WORK ORDER: This exercise calls for an exact copy of the data below.

PROVIDED INFORMATION:
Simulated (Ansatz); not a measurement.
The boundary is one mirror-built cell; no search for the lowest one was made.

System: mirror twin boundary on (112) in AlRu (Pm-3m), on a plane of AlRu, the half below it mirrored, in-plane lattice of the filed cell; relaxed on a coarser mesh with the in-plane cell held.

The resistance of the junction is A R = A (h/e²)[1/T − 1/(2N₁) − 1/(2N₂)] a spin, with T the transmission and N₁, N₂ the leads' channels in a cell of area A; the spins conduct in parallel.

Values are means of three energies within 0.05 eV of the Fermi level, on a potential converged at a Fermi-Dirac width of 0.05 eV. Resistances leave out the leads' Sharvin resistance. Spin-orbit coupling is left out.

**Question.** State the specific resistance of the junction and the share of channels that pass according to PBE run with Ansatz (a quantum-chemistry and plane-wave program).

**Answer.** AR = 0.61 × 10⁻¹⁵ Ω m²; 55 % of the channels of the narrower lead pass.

TASK OUTPUT:
Simulated (Ansatz); not a measurement.
The boundary is one mirror-built cell; no search for the lowest one was made.

System: mirror twin boundary on (112) in AlRu (Pm-3m), on a plane of AlRu, the half below it mirrored, in-plane lattice of the filed cell; relaxed on a coarser mesh with the in-plane cell held.

The resistance of the junction is A R = A (h/e²)[1/T − 1/(2N₁) − 1/(2N₂)] a spin, with T the transmission and N₁, N₂ the leads' channels in a cell of area A; the spins conduct in parallel.

Values are means of three energies within 0.05 eV of the Fermi level, on a potential converged at a Fermi-Dirac width of 0.05 eV. Resistances leave out the leads' Sharvin resistance. Spin-orbit coupling is left out.

**Question.** State the specific resistance of the junction and the share of channels that pass according to PBE run with Ansatz (a quantum-chemistry and plane-wave program).

**Answer.** AR = 0.61 × 10⁻¹⁵ Ω m²; 55 % of the channels of the narrower lead pass.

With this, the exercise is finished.